» Work task
Every line of the data below should be written out word for word.

» Data under study
#####

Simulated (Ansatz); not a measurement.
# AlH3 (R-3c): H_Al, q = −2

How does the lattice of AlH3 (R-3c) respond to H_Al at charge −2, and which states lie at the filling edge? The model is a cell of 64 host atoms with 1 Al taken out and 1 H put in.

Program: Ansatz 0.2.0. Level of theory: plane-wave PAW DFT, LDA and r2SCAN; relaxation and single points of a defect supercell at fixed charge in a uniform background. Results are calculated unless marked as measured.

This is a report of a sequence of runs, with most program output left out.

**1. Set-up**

#####

» Task answer
Simulated (Ansatz); not a measurement.
# AlH3 (R-3c): H_Al, q = −2

How does the lattice of AlH3 (R-3c) respond to H_Al at charge −2, and which states lie at the filling edge? The model is a cell of 64 host atoms with 1 Al taken out and 1 H put in.

Program: Ansatz 0.2.0. Level of theory: plane-wave PAW DFT, LDA and r2SCAN; relaxation and single points of a defect supercell at fixed charge in a uniform background. Results are calculated unless marked as measured.

This is a report of a sequence of runs, with most program output left out.

**1. Set-up**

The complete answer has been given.